▶ [Required action]: Everything in the listing below needs to be retyped exactly.

== Segment start ==

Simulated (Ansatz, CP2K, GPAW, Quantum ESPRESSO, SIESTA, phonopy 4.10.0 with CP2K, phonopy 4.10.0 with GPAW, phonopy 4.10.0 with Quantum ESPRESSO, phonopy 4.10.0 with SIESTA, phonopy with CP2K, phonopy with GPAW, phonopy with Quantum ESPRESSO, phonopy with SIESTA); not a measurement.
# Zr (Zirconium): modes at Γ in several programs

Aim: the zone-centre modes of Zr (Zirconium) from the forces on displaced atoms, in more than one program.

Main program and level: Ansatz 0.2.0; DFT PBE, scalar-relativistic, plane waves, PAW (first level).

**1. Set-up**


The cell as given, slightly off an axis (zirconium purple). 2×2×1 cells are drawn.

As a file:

== Segment end ==

▶ [Answer box]:
Simulated (Ansatz, CP2K, GPAW, Quantum ESPRESSO, SIESTA, phonopy 4.10.0 with CP2K, phonopy 4.10.0 with GPAW, phonopy 4.10.0 with Quantum ESPRESSO, phonopy 4.10.0 with SIESTA, phonopy with CP2K, phonopy with GPAW, phonopy with Quantum ESPRESSO, phonopy with SIESTA); not a measurement.
# Zr (Zirconium): modes at Γ in several programs

Aim: the zone-centre modes of Zr (Zirconium) from the forces on displaced atoms, in more than one program.

Main program and level: Ansatz 0.2.0; DFT PBE, scalar-relativistic, plane waves, PAW (first level).

**1. Set-up**


The cell as given, slightly off an axis (zirconium purple). 2×2×1 cells are drawn.

As a file:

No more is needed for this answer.